- DATASET:
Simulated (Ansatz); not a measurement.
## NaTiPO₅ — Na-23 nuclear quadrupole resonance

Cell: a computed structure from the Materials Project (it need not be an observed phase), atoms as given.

- ACTIVITY: What you write must be the entries restated word for word, from the opening line through the one holding "## NaTiPO₅ —", with nothing else.

- TASK SOLUTION:
Simulated (Ansatz); not a measurement.
## NaTiPO₅ — Na-23 nuclear quadrupole resonance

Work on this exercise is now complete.